BEGIN DATA TO EXAMINE

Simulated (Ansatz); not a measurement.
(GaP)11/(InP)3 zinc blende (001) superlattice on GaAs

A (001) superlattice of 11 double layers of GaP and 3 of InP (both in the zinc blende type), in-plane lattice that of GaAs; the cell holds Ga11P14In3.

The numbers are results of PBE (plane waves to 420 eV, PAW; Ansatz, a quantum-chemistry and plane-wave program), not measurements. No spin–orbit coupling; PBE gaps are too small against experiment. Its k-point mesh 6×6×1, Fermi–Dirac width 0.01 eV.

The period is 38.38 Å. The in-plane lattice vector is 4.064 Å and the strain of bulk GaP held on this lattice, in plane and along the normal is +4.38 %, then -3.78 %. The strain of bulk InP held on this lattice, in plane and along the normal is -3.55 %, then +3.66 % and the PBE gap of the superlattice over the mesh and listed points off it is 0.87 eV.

END DATA TO EXAMINE

[WORK ITEM]
Print the material above verbatim, first line through the line containing "The numbers are", both included.

[TASK SOLUTION]
Simulated (Ansatz); not a measurement.
(GaP)11/(InP)3 zinc blende (001) superlattice on GaAs

A (001) superlattice of 11 double layers of GaP and 3 of InP (both in the zinc blende type), in-plane lattice that of GaAs; the cell holds Ga11P14In3.

The numbers are results of PBE (plane waves to 420 eV, PAW; Ansatz, a quantum-chemistry and plane-wave program), not measurements. No spin–orbit coupling; PBE gaps are too small against experiment. Its k-point mesh 6×6×1, Fermi–Dirac width 0.01 eV.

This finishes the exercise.